===============
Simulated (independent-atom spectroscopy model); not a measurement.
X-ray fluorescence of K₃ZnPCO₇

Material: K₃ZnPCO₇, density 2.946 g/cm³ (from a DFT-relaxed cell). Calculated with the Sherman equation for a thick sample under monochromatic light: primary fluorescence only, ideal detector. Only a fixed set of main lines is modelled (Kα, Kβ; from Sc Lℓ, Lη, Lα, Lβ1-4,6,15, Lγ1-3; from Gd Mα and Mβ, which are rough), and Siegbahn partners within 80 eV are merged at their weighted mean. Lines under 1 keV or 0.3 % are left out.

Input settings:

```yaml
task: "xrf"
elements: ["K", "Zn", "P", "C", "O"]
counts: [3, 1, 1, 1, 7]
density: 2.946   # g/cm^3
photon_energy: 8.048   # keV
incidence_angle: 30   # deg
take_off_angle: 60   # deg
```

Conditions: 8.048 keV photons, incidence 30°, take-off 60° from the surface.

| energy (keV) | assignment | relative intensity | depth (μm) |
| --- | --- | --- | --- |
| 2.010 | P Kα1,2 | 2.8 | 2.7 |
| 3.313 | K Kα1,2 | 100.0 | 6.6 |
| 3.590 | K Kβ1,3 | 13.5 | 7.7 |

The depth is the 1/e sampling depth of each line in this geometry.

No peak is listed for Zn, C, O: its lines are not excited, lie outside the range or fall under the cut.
===============

• _WORK ORDER_:
Reproduce exactly, please, only the lines from the start of the data above to the line that contains "The depth is", with both ends kept.

• _EXPECTED ANSWER_:
Simulated (independent-atom spectroscopy model); not a measurement.
X-ray fluorescence of K₃ZnPCO₇

Material: K₃ZnPCO₇, density 2.946 g/cm³ (from a DFT-relaxed cell). Calculated with the Sherman equation for a thick sample under monochromatic light: primary fluorescence only, ideal detector. Only a fixed set of main lines is modelled (Kα, Kβ; from Sc Lℓ, Lη, Lα, Lβ1-4,6,15, Lγ1-3; from Gd Mα and Mβ, which are rough), and Siegbahn partners within 80 eV are merged at their weighted mean. Lines under 1 keV or 0.3 % are left out.

Input settings:

```yaml
task: "xrf"
elements: ["K", "Zn", "P", "C", "O"]
counts: [3, 1, 1, 1, 7]
density: 2.946   # g/cm^3
photon_energy: 8.048   # keV
incidence_angle: 30   # deg
take_off_angle: 60   # deg
```

Conditions: 8.048 keV photons, incidence 30°, take-off 60° from the surface.

| energy (keV) | assignment | relative intensity | depth (μm) |
| --- | --- | --- | --- |
| 2.010 | P Kα1,2 | 2.8 | 2.7 |
| 3.313 | K Kα1,2 | 100.0 | 6.6 |
| 3.590 | K Kβ1,3 | 13.5 | 7.7 |

The depth is the 1/e sampling depth of each line in this geometry.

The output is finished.